**Data excerpts**
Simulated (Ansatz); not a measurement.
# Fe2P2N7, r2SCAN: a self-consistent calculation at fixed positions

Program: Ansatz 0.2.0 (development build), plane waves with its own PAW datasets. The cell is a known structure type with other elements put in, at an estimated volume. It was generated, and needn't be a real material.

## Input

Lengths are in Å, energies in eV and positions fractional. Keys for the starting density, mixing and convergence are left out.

**Work task**
Word for word, reproduce the lines of the listing from the first one through the line containing "# Fe2P2N7, r2SCAN: a", and no more.

**Answer box**
Simulated (Ansatz); not a measurement.
# Fe2P2N7, r2SCAN: a self-consistent calculation at fixed positions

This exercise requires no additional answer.